Record excerpts below:

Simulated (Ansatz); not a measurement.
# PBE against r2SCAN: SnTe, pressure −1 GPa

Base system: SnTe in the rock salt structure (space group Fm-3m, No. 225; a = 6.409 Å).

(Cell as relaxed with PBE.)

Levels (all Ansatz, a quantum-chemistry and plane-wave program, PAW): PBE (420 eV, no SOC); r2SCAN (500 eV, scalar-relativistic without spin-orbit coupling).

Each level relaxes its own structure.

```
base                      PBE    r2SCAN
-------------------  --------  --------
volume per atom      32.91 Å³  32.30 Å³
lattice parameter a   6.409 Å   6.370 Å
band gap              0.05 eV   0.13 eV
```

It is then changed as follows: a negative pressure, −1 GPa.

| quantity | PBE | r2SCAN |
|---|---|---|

End of Record excerpts.

#### Task item
Could you restate word for word the lines above from the one containing "# PBE against r2SCAN: SnTe, pressure −1 GPa" through the one containing "PBE | r2SCAN |", both included, and nothing else?

#### Task solution
# PBE against r2SCAN: SnTe, pressure −1 GPa

Base system: SnTe in the rock salt structure (space group Fm-3m, No. 225; a = 6.409 Å).

(Cell as relaxed with PBE.)

Levels (all Ansatz, a quantum-chemistry and plane-wave program, PAW): PBE (420 eV, no SOC); r2SCAN (500 eV, scalar-relativistic without spin-orbit coupling).

Each level relaxes its own structure.

```
base                      PBE    r2SCAN
-------------------  --------  --------
volume per atom      32.91 Å³  32.30 Å³
lattice parameter a   6.409 Å   6.370 Å
band gap              0.05 eV   0.13 eV
```

It is then changed as follows: a negative pressure, −1 GPa.

| quantity | PBE | r2SCAN |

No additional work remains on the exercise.